DATASET ENTRIES ->
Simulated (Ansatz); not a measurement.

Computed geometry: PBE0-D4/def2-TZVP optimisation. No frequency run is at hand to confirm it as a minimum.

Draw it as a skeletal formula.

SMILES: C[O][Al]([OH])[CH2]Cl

WORK INSTRUCTION -> Now write the data shown above out again, word for word.

TASK SOLUTION ->
Simulated (Ansatz); not a measurement.

Computed geometry: PBE0-D4/def2-TZVP optimisation. No frequency run is at hand to confirm it as a minimum.

Draw it as a skeletal formula.

SMILES: C[O][Al]([OH])[CH2]Cl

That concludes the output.